## Work task
Please copy, exactly as they appear below, the lines from the one containing "Y2Be2SiO7: Coordination and" through the one containing "0.3407 | 0.5072 |".

## Listed records
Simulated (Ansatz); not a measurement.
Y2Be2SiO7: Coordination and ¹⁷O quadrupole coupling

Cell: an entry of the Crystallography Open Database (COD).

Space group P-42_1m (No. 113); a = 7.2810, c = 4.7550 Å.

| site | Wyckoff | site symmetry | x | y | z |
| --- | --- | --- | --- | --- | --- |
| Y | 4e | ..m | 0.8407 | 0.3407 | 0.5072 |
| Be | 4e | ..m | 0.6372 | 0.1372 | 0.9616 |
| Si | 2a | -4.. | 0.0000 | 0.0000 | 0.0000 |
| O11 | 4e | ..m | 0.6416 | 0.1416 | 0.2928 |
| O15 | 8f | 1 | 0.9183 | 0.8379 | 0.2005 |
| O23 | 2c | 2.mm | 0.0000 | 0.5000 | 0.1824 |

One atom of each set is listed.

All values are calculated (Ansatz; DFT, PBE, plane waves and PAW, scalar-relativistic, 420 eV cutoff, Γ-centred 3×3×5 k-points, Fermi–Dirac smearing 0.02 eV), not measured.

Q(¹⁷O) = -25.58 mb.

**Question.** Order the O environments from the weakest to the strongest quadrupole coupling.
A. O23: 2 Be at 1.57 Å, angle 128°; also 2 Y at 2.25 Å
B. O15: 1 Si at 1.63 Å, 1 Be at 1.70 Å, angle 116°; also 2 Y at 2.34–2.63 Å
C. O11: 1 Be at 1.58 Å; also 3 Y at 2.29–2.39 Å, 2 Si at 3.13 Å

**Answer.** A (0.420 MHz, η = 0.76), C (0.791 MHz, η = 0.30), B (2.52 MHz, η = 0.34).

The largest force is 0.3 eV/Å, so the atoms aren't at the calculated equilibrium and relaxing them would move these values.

## Exercise output
Y2Be2SiO7: Coordination and ¹⁷O quadrupole coupling

Cell: an entry of the Crystallography Open Database (COD).

Space group P-42_1m (No. 113); a = 7.2810, c = 4.7550 Å.

| site | Wyckoff | site symmetry | x | y | z |
| --- | --- | --- | --- | --- | --- |
| Y | 4e | ..m | 0.8407 | 0.3407 | 0.5072 |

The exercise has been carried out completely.